##### Supplied material #####
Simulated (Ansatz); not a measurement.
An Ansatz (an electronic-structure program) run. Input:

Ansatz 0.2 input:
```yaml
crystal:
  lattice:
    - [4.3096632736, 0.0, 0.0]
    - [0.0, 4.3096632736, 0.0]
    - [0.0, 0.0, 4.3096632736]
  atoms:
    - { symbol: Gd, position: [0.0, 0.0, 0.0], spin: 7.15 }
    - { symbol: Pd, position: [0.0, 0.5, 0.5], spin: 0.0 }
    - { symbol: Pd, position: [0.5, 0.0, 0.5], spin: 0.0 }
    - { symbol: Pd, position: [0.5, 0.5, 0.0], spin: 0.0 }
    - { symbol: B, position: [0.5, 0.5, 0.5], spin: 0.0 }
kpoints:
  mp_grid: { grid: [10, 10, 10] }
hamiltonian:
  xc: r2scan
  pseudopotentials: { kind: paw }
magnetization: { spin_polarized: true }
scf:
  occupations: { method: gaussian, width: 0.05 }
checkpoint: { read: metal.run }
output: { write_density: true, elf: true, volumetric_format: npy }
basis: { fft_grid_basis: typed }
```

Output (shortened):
#####

Work task –
Reproduce all of the entries above verbatim.

Exercise response –
Simulated (Ansatz); not a measurement.
An Ansatz (an electronic-structure program) run. Input:

Ansatz 0.2 input:
```yaml
crystal:
  lattice:
    - [4.3096632736, 0.0, 0.0]
    - [0.0, 4.3096632736, 0.0]
    - [0.0, 0.0, 4.3096632736]
  atoms:
    - { symbol: Gd, position: [0.0, 0.0, 0.0], spin: 7.15 }
    - { symbol: Pd, position: [0.0, 0.5, 0.5], spin: 0.0 }
    - { symbol: Pd, position: [0.5, 0.0, 0.5], spin: 0.0 }
    - { symbol: Pd, position: [0.5, 0.5, 0.0], spin: 0.0 }
    - { symbol: B, position: [0.5, 0.5, 0.5], spin: 0.0 }
kpoints:
  mp_grid: { grid: [10, 10, 10] }
hamiltonian:
  xc: r2scan
  pseudopotentials: { kind: paw }
magnetization: { spin_polarized: true }
scf:
  occupations: { method: gaussian, width: 0.05 }
checkpoint: { read: metal.run }
output: { write_density: true, elf: true, volumetric_format: npy }
basis: { fft_grid_basis: typed }
```

Output (shortened):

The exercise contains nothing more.